*Source information*
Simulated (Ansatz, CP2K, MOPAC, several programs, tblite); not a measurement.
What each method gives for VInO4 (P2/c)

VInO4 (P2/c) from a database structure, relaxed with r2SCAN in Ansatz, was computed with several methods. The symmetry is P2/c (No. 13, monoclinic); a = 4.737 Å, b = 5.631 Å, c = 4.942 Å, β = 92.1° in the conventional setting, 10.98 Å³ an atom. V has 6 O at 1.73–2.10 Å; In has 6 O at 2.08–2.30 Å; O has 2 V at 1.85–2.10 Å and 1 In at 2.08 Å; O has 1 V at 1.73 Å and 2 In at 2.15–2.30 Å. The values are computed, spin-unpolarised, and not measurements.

*Action item*
The line containing "What each method gives for VInO4 (P2/c)" marks the end: copy exactly every line from the top of the data above down to it, that line included.

*Written answer*
Simulated (Ansatz, CP2K, MOPAC, several programs, tblite); not a measurement.
What each method gives for VInO4 (P2/c)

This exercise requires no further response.